SUPPLIED INFORMATION:
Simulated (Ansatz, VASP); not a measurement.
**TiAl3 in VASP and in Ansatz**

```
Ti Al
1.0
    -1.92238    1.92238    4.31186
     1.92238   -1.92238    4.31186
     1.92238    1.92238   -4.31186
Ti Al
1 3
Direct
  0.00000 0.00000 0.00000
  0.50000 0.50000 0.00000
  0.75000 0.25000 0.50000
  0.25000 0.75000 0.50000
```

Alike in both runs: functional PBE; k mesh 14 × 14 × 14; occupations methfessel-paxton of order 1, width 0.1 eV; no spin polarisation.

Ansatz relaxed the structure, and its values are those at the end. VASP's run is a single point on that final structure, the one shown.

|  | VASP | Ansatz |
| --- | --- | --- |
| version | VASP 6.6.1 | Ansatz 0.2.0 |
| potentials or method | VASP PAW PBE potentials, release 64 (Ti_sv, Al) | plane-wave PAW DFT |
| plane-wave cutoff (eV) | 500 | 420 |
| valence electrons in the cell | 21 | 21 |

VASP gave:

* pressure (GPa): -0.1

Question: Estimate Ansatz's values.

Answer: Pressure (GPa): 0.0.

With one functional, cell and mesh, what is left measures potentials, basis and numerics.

WORK TASK: Restate word for word the lines above, beginning at the first one and ending at the line that carries "Answer: Pressure (GPa): 0.0.".

PROBLEM SOLUTION:
Simulated (Ansatz, VASP); not a measurement.
**TiAl3 in VASP and in Ansatz**

```
Ti Al
1.0
    -1.92238    1.92238    4.31186
     1.92238   -1.92238    4.31186
     1.92238    1.92238   -4.31186
Ti Al
1 3
Direct
  0.00000 0.00000 0.00000
  0.50000 0.50000 0.00000
  0.75000 0.25000 0.50000
  0.25000 0.75000 0.50000
```

Alike in both runs: functional PBE; k mesh 14 × 14 × 14; occupations methfessel-paxton of order 1, width 0.1 eV; no spin polarisation.

Ansatz relaxed the structure, and its values are those at the end. VASP's run is a single point on that final structure, the one shown.

|  | VASP | Ansatz |
| --- | --- | --- |
| version | VASP 6.6.1 | Ansatz 0.2.0 |
| potentials or method | VASP PAW PBE potentials, release 64 (Ti_sv, Al) | plane-wave PAW DFT |
| plane-wave cutoff (eV) | 500 | 420 |
| valence electrons in the cell | 21 | 21 |

VASP gave:

* pressure (GPa): -0.1

Question: Estimate Ansatz's values.

Answer: Pressure (GPa): 0.0.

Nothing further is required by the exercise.